The records below are to be repeated in full, exactly as they are.

Start of THE DATA
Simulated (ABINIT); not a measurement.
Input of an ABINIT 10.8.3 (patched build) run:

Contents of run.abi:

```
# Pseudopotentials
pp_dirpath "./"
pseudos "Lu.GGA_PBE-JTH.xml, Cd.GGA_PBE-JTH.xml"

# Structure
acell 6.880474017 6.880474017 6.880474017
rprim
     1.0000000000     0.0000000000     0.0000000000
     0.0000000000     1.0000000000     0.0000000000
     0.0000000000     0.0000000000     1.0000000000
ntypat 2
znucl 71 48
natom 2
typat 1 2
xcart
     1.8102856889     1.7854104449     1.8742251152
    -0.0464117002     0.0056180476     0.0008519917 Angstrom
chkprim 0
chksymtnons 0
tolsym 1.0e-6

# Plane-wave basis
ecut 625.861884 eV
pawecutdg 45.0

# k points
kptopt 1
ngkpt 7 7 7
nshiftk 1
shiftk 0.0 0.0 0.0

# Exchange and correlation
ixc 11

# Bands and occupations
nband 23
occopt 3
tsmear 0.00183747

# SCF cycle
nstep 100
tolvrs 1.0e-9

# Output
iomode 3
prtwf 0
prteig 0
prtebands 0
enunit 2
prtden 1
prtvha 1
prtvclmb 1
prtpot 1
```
End of THE DATA

EXERCISE SOLUTION
Simulated (ABINIT); not a measurement.
Input of an ABINIT 10.8.3 (patched build) run:

Contents of run.abi:

```
# Pseudopotentials
pp_dirpath "./"
pseudos "Lu.GGA_PBE-JTH.xml, Cd.GGA_PBE-JTH.xml"

# Structure
acell 6.880474017 6.880474017 6.880474017
rprim
     1.0000000000     0.0000000000     0.0000000000
     0.0000000000     1.0000000000     0.0000000000
     0.0000000000     0.0000000000     1.0000000000
ntypat 2
znucl 71 48
natom 2
typat 1 2
xcart
     1.8102856889     1.7854104449     1.8742251152
    -0.0464117002     0.0056180476     0.0008519917 Angstrom
chkprim 0
chksymtnons 0
tolsym 1.0e-6

# Plane-wave basis
ecut 625.861884 eV
pawecutdg 45.0

# k points
kptopt 1
ngkpt 7 7 7
nshiftk 1
shiftk 0.0 0.0 0.0

# Exchange and correlation
ixc 11

# Bands and occupations
nband 23
occopt 3
tsmear 0.00183747

# SCF cycle
nstep 100
tolvrs 1.0e-9

# Output
iomode 3
prtwf 0
prteig 0
prtebands 0
enunit 2
prtden 1
prtvha 1
prtvclmb 1
prtpot 1
```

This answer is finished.